## Assignment
Write out each line of the entries exactly, starting at the first and finishing with the line that contains "- tensor shear ε_xy = +1.71 %, shortest".

## Input data
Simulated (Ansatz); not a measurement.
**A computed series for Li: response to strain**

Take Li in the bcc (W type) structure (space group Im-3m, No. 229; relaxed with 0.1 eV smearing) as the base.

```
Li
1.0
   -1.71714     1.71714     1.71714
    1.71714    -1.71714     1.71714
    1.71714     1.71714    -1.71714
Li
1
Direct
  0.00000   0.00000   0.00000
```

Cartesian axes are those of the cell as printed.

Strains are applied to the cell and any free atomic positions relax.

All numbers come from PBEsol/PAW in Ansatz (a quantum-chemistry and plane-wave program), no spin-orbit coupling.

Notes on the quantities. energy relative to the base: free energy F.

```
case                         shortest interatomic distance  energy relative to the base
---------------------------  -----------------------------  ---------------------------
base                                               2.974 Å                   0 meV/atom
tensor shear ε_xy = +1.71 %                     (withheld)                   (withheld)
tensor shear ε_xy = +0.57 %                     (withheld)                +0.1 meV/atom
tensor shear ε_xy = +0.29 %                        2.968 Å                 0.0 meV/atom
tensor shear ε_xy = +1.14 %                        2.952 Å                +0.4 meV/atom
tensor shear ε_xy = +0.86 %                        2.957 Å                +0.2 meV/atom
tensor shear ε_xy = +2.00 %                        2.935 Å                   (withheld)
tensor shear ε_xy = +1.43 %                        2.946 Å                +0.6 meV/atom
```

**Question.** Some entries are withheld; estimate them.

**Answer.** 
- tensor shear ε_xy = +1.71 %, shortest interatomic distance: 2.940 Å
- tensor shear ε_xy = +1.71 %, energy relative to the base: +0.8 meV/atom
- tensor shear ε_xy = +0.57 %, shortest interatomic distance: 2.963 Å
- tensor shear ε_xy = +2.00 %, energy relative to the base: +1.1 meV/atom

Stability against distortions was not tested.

## Answer space
Simulated (Ansatz); not a measurement.
**A computed series for Li: response to strain**

Take Li in the bcc (W type) structure (space group Im-3m, No. 229; relaxed with 0.1 eV smearing) as the base.

```
Li
1.0
   -1.71714     1.71714     1.71714
    1.71714    -1.71714     1.71714
    1.71714     1.71714    -1.71714
Li
1
Direct
  0.00000   0.00000   0.00000
```

Cartesian axes are those of the cell as printed.

Strains are applied to the cell and any free atomic positions relax.

All numbers come from PBEsol/PAW in Ansatz (a quantum-chemistry and plane-wave program), no spin-orbit coupling.

Notes on the quantities. energy relative to the base: free energy F.

```
case                         shortest interatomic distance  energy relative to the base
---------------------------  -----------------------------  ---------------------------
base                                               2.974 Å                   0 meV/atom
tensor shear ε_xy = +1.71 %                     (withheld)                   (withheld)
tensor shear ε_xy = +0.57 %                     (withheld)                +0.1 meV/atom
tensor shear ε_xy = +0.29 %                        2.968 Å                 0.0 meV/atom
tensor shear ε_xy = +1.14 %                        2.952 Å                +0.4 meV/atom
tensor shear ε_xy = +0.86 %                        2.957 Å                +0.2 meV/atom
tensor shear ε_xy = +2.00 %                        2.935 Å                   (withheld)
tensor shear ε_xy = +1.43 %                        2.946 Å                +0.6 meV/atom
```

**Question.** Some entries are withheld; estimate them.

**Answer.** 
- tensor shear ε_xy = +1.71 %, shortest interatomic distance: 2.940 Å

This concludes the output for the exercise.